▶ [Data extract]:
◆ ◆ ◆

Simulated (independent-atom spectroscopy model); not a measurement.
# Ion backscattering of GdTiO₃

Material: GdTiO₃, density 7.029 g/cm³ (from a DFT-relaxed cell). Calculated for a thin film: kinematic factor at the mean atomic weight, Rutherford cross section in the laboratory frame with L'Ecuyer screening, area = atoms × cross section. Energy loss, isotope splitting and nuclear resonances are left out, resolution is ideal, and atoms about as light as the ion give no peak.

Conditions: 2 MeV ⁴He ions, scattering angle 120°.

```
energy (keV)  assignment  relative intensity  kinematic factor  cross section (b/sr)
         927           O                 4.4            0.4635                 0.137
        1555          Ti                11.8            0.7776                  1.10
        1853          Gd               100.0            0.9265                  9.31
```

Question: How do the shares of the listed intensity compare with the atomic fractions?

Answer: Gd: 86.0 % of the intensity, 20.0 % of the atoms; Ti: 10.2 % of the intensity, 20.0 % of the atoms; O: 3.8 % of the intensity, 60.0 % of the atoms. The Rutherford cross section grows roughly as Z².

◆ ◆ ◆

▶ [Work task]: Here you need to write out the listing above exactly, from its first line to its last.

▶ [Solution]:
Simulated (independent-atom spectroscopy model); not a measurement.
# Ion backscattering of GdTiO₃

Material: GdTiO₃, density 7.029 g/cm³ (from a DFT-relaxed cell). Calculated for a thin film: kinematic factor at the mean atomic weight, Rutherford cross section in the laboratory frame with L'Ecuyer screening, area = atoms × cross section. Energy loss, isotope splitting and nuclear resonances are left out, resolution is ideal, and atoms about as light as the ion give no peak.

Conditions: 2 MeV ⁴He ions, scattering angle 120°.

```
energy (keV)  assignment  relative intensity  kinematic factor  cross section (b/sr)
         927           O                 4.4            0.4635                 0.137
        1555          Ti                11.8            0.7776                  1.10
        1853          Gd               100.0            0.9265                  9.31
```

Question: How do the shares of the listed intensity compare with the atomic fractions?

Answer: Gd: 86.0 % of the intensity, 20.0 % of the atoms; Ti: 10.2 % of the intensity, 20.0 % of the atoms; O: 3.8 % of the intensity, 60.0 % of the atoms. The Rutherford cross section grows roughly as Z².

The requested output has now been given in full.